# [Source information]
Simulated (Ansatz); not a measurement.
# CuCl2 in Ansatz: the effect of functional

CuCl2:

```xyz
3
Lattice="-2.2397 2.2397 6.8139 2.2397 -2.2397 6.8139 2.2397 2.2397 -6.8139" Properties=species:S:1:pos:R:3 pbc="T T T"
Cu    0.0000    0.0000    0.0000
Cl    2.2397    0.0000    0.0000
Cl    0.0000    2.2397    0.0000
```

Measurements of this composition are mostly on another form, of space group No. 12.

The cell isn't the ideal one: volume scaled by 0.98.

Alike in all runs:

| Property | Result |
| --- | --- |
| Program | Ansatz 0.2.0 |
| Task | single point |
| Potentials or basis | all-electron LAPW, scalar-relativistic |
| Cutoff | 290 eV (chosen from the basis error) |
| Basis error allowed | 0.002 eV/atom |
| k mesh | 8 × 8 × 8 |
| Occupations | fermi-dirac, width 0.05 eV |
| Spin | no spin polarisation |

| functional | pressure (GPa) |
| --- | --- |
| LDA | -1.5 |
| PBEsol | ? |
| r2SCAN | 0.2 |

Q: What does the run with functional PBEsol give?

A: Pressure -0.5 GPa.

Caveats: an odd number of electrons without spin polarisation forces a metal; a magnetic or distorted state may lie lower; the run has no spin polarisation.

# [Task item]
All entries must be repeated exactly.

# [Response box]
Simulated (Ansatz); not a measurement.
# CuCl2 in Ansatz: the effect of functional

CuCl2:

```xyz
3
Lattice="-2.2397 2.2397 6.8139 2.2397 -2.2397 6.8139 2.2397 2.2397 -6.8139" Properties=species:S:1:pos:R:3 pbc="T T T"
Cu    0.0000    0.0000    0.0000
Cl    2.2397    0.0000    0.0000
Cl    0.0000    2.2397    0.0000
```

Measurements of this composition are mostly on another form, of space group No. 12.

The cell isn't the ideal one: volume scaled by 0.98.

Alike in all runs:

| Property | Result |
| --- | --- |
| Program | Ansatz 0.2.0 |
| Task | single point |
| Potentials or basis | all-electron LAPW, scalar-relativistic |
| Cutoff | 290 eV (chosen from the basis error) |
| Basis error allowed | 0.002 eV/atom |
| k mesh | 8 × 8 × 8 |
| Occupations | fermi-dirac, width 0.05 eV |
| Spin | no spin polarisation |

| functional | pressure (GPa) |
| --- | --- |
| LDA | -1.5 |
| PBEsol | ? |
| r2SCAN | 0.2 |

Q: What does the run with functional PBEsol give?

A: Pressure -0.5 GPa.

Caveats: an odd number of electrons without spin polarisation forces a metal; a magnetic or distorted state may lie lower; the run has no spin polarisation.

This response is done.